== Requirement ==
Every line from the beginning of the records below up to the one holding "deviation (cm⁻¹) |" should be quoted exactly; leave out the rest.

Start of Block
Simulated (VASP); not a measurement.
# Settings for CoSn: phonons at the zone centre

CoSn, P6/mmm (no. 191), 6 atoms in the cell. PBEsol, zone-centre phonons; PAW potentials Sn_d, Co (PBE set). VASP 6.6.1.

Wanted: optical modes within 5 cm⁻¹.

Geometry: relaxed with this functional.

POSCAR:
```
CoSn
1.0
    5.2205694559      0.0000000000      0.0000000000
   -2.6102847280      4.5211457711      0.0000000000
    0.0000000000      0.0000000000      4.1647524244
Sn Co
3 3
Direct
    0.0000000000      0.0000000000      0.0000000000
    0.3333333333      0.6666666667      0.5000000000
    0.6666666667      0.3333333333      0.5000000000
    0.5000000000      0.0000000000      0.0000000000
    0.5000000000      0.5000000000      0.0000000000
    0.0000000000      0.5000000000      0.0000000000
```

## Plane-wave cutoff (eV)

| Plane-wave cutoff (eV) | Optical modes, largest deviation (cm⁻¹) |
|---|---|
End of Block

== Answer area ==
Simulated (VASP); not a measurement.
# Settings for CoSn: phonons at the zone centre

CoSn, P6/mmm (no. 191), 6 atoms in the cell. PBEsol, zone-centre phonons; PAW potentials Sn_d, Co (PBE set). VASP 6.6.1.

Wanted: optical modes within 5 cm⁻¹.

Geometry: relaxed with this functional.

POSCAR:
```
CoSn
1.0
    5.2205694559      0.0000000000      0.0000000000
   -2.6102847280      4.5211457711      0.0000000000
    0.0000000000      0.0000000000      4.1647524244
Sn Co
3 3
Direct
    0.0000000000      0.0000000000      0.0000000000
    0.3333333333      0.6666666667      0.5000000000
    0.6666666667      0.3333333333      0.5000000000
    0.5000000000      0.0000000000      0.0000000000
    0.5000000000      0.5000000000      0.0000000000
    0.0000000000      0.5000000000      0.0000000000
```

## Plane-wave cutoff (eV)

| Plane-wave cutoff (eV) | Optical modes, largest deviation (cm⁻¹) |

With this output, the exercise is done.